Requirement
What you return should match the data below exactly, line for line.

Stored data
*****

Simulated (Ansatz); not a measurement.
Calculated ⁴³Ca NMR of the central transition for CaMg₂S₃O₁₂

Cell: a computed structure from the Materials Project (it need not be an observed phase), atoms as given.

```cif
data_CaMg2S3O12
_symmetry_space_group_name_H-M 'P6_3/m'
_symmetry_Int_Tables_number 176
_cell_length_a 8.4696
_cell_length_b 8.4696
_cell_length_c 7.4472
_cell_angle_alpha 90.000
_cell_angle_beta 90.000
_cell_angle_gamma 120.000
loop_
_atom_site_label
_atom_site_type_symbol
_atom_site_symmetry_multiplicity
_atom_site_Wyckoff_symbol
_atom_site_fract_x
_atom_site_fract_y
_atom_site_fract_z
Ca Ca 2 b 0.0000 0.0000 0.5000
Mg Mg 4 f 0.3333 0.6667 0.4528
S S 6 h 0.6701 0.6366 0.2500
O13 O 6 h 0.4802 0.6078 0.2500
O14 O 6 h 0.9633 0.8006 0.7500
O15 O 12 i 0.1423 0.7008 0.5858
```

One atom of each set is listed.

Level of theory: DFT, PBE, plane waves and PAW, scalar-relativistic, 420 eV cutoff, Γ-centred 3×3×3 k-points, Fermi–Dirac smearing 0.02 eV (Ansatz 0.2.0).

*****

Exercise solution
Simulated (Ansatz); not a measurement.
Calculated ⁴³Ca NMR of the central transition for CaMg₂S₃O₁₂

Cell: a computed structure from the Materials Project (it need not be an observed phase), atoms as given.

```cif
data_CaMg2S3O12
_symmetry_space_group_name_H-M 'P6_3/m'
_symmetry_Int_Tables_number 176
_cell_length_a 8.4696
_cell_length_b 8.4696
_cell_length_c 7.4472
_cell_angle_alpha 90.000
_cell_angle_beta 90.000
_cell_angle_gamma 120.000
loop_
_atom_site_label
_atom_site_type_symbol
_atom_site_symmetry_multiplicity
_atom_site_Wyckoff_symbol
_atom_site_fract_x
_atom_site_fract_y
_atom_site_fract_z
Ca Ca 2 b 0.0000 0.0000 0.5000
Mg Mg 4 f 0.3333 0.6667 0.4528
S S 6 h 0.6701 0.6366 0.2500
O13 O 6 h 0.4802 0.6078 0.2500
O14 O 6 h 0.9633 0.8006 0.7500
O15 O 12 i 0.1423 0.7008 0.5858
```

One atom of each set is listed.

Level of theory: DFT, PBE, plane waves and PAW, scalar-relativistic, 420 eV cutoff, Γ-centred 3×3×3 k-points, Fermi–Dirac smearing 0.02 eV (Ansatz 0.2.0).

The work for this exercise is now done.